▶ **Material provided**:
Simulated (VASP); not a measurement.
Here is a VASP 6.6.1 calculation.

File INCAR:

▶ **Work order**: Everything in the data should be copied exactly. Leave nothing out.

▶ **Exercise solution**:
Simulated (VASP); not a measurement.
Here is a VASP 6.6.1 calculation.

File INCAR:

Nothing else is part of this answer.